---- DATASET CONTENT

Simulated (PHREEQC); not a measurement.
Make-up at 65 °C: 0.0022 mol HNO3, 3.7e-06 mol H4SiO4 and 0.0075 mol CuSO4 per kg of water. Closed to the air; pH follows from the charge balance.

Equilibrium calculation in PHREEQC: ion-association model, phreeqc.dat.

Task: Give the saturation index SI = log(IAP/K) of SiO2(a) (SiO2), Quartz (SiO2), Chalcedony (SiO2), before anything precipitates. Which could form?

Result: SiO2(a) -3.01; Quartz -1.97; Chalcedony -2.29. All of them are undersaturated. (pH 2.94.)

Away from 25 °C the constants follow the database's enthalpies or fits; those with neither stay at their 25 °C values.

--------

» **WORK REQUEST**: Using the listing above, return word for word each line from the one that has "Equilibrium calculation in" through the one that has "Result: SiO2(a) -3.01;", and no line outside that range.

» **EXERCISE RESPONSE**:
Equilibrium calculation in PHREEQC: ion-association model, phreeqc.dat.

Task: Give the saturation index SI = log(IAP/K) of SiO2(a) (SiO2), Quartz (SiO2), Chalcedony (SiO2), before anything precipitates. Which could form?

Result: SiO2(a) -3.01; Quartz -1.97; Chalcedony -2.29. All of them are undersaturated. (pH 2.94.)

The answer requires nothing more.